Required action: For this exercise, restate word for word only the lines from the first line of the data to the line containing "The cell comes".

Information shown:
--- START ---
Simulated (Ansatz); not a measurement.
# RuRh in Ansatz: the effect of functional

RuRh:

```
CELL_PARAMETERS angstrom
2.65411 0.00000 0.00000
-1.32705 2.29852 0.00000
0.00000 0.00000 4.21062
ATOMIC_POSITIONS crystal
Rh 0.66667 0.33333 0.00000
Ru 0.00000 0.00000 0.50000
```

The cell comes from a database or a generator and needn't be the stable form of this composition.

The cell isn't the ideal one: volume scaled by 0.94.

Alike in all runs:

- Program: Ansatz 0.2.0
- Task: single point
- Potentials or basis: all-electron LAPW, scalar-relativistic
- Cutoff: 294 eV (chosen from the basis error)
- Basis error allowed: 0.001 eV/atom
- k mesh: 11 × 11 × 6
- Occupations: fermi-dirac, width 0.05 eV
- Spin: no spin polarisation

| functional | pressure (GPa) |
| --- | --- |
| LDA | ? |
--- END ---

Exercise output:
Simulated (Ansatz); not a measurement.
# RuRh in Ansatz: the effect of functional

RuRh:

```
CELL_PARAMETERS angstrom
2.65411 0.00000 0.00000
-1.32705 2.29852 0.00000
0.00000 0.00000 4.21062
ATOMIC_POSITIONS crystal
Rh 0.66667 0.33333 0.00000
Ru 0.00000 0.00000 0.50000
```

The cell comes from a database or a generator and needn't be the stable form of this composition.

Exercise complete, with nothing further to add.